☆ ☆ ☆ ☆ ☆
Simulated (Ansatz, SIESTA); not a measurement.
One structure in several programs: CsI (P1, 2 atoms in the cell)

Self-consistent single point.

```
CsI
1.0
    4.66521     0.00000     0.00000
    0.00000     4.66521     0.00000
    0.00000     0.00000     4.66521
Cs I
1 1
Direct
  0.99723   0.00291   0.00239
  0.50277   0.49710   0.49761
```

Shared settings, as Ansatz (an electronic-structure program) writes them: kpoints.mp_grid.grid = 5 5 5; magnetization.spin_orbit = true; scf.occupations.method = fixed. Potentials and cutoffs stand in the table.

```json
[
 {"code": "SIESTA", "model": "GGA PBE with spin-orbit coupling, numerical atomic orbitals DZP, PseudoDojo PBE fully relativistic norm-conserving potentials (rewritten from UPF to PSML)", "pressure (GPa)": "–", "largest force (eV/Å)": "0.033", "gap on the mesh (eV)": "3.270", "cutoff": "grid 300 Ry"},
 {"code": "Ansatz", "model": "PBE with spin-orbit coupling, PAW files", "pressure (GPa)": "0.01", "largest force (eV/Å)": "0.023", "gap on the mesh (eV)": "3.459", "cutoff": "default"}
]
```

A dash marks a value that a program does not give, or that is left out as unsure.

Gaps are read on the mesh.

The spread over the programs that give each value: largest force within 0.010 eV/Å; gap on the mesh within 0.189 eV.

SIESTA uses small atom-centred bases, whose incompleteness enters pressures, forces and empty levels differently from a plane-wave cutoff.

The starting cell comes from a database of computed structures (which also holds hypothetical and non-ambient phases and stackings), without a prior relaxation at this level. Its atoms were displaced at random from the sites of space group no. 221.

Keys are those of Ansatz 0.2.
☆ ☆ ☆ ☆ ☆

* [Requirement]: One stretch of the lines above is wanted, from the line that contains "Gaps are read on the mesh." through the line that contains "The starting cell". Output it exactly.

* [Task solution]:
Gaps are read on the mesh.

The spread over the programs that give each value: largest force within 0.010 eV/Å; gap on the mesh within 0.189 eV.

SIESTA uses small atom-centred bases, whose incompleteness enters pressures, forces and empty levels differently from a plane-wave cutoff.

The starting cell comes from a database of computed structures (which also holds hypothetical and non-ambient phases and stackings), without a prior relaxation at this level. Its atoms were displaced at random from the sites of space group no. 221.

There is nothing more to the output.